## Required action
The line containing "0.0 | 0.0 | 92 |" marks the end: output every line of the data up to it, and that line too, exactly as written.

## Data provided
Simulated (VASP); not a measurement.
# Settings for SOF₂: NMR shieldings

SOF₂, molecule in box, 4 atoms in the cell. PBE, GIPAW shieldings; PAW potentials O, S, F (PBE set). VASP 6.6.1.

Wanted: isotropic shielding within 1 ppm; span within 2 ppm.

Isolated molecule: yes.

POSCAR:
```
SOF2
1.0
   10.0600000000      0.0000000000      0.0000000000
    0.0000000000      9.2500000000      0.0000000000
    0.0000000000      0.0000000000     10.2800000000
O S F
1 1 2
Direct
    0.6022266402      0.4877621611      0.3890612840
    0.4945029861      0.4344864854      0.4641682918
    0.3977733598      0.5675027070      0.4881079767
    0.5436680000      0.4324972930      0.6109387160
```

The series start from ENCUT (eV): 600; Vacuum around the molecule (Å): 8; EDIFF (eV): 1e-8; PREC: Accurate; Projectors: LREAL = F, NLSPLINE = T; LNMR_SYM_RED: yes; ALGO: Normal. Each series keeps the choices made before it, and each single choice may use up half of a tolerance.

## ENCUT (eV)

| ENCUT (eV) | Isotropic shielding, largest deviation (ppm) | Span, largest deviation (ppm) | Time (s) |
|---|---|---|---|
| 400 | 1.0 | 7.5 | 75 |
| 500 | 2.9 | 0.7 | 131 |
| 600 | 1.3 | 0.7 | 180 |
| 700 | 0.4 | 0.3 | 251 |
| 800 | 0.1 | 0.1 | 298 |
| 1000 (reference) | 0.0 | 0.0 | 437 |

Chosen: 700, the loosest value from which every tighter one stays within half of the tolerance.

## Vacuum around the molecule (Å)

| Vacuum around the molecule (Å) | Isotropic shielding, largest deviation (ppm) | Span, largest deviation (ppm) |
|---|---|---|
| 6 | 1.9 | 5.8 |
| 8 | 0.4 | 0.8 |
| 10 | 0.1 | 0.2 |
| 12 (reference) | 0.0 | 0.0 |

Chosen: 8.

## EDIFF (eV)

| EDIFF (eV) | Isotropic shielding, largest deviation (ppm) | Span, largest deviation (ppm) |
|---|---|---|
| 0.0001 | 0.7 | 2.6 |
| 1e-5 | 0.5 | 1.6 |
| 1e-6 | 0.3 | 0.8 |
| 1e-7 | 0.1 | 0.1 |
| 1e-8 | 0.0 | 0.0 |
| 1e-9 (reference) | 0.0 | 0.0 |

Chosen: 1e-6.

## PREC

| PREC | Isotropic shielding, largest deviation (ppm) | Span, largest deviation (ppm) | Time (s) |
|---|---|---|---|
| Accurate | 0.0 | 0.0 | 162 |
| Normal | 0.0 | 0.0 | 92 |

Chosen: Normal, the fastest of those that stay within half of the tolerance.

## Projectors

## Exercise response
Simulated (VASP); not a measurement.
# Settings for SOF₂: NMR shieldings

SOF₂, molecule in box, 4 atoms in the cell. PBE, GIPAW shieldings; PAW potentials O, S, F (PBE set). VASP 6.6.1.

Wanted: isotropic shielding within 1 ppm; span within 2 ppm.

Isolated molecule: yes.

POSCAR:
```
SOF2
1.0
   10.0600000000      0.0000000000      0.0000000000
    0.0000000000      9.2500000000      0.0000000000
    0.0000000000      0.0000000000     10.2800000000
O S F
1 1 2
Direct
    0.6022266402      0.4877621611      0.3890612840
    0.4945029861      0.4344864854      0.4641682918
    0.3977733598      0.5675027070      0.4881079767
    0.5436680000      0.4324972930      0.6109387160
```

The series start from ENCUT (eV): 600; Vacuum around the molecule (Å): 8; EDIFF (eV): 1e-8; PREC: Accurate; Projectors: LREAL = F, NLSPLINE = T; LNMR_SYM_RED: yes; ALGO: Normal. Each series keeps the choices made before it, and each single choice may use up half of a tolerance.

## ENCUT (eV)

| ENCUT (eV) | Isotropic shielding, largest deviation (ppm) | Span, largest deviation (ppm) | Time (s) |
|---|---|---|---|
| 400 | 1.0 | 7.5 | 75 |
| 500 | 2.9 | 0.7 | 131 |
| 600 | 1.3 | 0.7 | 180 |
| 700 | 0.4 | 0.3 | 251 |
| 800 | 0.1 | 0.1 | 298 |
| 1000 (reference) | 0.0 | 0.0 | 437 |

Chosen: 700, the loosest value from which every tighter one stays within half of the tolerance.

## Vacuum around the molecule (Å)

| Vacuum around the molecule (Å) | Isotropic shielding, largest deviation (ppm) | Span, largest deviation (ppm) |
|---|---|---|
| 6 | 1.9 | 5.8 |
| 8 | 0.4 | 0.8 |
| 10 | 0.1 | 0.2 |
| 12 (reference) | 0.0 | 0.0 |

Chosen: 8.

## EDIFF (eV)

| EDIFF (eV) | Isotropic shielding, largest deviation (ppm) | Span, largest deviation (ppm) |
|---|---|---|
| 0.0001 | 0.7 | 2.6 |
| 1e-5 | 0.5 | 1.6 |
| 1e-6 | 0.3 | 0.8 |
| 1e-7 | 0.1 | 0.1 |
| 1e-8 | 0.0 | 0.0 |
| 1e-9 (reference) | 0.0 | 0.0 |

Chosen: 1e-6.

## PREC

| PREC | Isotropic shielding, largest deviation (ppm) | Span, largest deviation (ppm) | Time (s) |
|---|---|---|---|
| Accurate | 0.0 | 0.0 | 162 |
| Normal | 0.0 | 0.0 | 92 |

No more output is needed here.